» WORK TASK
Down to the last character, transcribe every record.

» GIVEN INFORMATION
⁂
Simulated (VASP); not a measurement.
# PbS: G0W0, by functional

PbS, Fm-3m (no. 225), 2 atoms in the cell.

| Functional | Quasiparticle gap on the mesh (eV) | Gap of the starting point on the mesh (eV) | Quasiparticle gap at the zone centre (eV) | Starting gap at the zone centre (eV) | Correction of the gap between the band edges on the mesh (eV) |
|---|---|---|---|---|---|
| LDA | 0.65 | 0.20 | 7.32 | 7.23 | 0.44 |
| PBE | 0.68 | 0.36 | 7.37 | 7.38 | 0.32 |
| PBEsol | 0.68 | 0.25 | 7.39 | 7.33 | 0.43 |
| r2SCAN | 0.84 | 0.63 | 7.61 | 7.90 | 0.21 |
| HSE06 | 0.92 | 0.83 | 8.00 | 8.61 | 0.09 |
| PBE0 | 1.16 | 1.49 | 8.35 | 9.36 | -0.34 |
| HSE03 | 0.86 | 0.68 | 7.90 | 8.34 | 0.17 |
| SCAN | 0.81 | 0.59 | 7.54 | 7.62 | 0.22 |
⁂

» ANSWER SPACE
Simulated (VASP); not a measurement.
# PbS: G0W0, by functional

PbS, Fm-3m (no. 225), 2 atoms in the cell.

| Functional | Quasiparticle gap on the mesh (eV) | Gap of the starting point on the mesh (eV) | Quasiparticle gap at the zone centre (eV) | Starting gap at the zone centre (eV) | Correction of the gap between the band edges on the mesh (eV) |
|---|---|---|---|---|---|
| LDA | 0.65 | 0.20 | 7.32 | 7.23 | 0.44 |
| PBE | 0.68 | 0.36 | 7.37 | 7.38 | 0.32 |
| PBEsol | 0.68 | 0.25 | 7.39 | 7.33 | 0.43 |
| r2SCAN | 0.84 | 0.63 | 7.61 | 7.90 | 0.21 |
| HSE06 | 0.92 | 0.83 | 8.00 | 8.61 | 0.09 |
| PBE0 | 1.16 | 1.49 | 8.35 | 9.36 | -0.34 |
| HSE03 | 0.86 | 0.68 | 7.90 | 8.34 | 0.17 |
| SCAN | 0.81 | 0.59 | 7.54 | 7.62 | 0.22 |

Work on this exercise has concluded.